- _WORK TASK_
In the listing below, print exactly the lines from the first through the one that contains "the c axis).".

- _GIVEN ENTRIES_
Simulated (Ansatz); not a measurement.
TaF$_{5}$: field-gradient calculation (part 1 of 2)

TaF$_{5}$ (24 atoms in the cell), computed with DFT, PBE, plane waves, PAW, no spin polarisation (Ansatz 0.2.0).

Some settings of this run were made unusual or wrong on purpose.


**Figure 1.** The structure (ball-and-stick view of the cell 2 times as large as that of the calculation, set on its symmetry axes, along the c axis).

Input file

- _RESPONSE_
Simulated (Ansatz); not a measurement.
TaF$_{5}$: field-gradient calculation (part 1 of 2)

TaF$_{5}$ (24 atoms in the cell), computed with DFT, PBE, plane waves, PAW, no spin polarisation (Ansatz 0.2.0).

Some settings of this run were made unusual or wrong on purpose.


**Figure 1.** The structure (ball-and-stick view of the cell 2 times as large as that of the calculation, set on its symmetry axes, along the c axis).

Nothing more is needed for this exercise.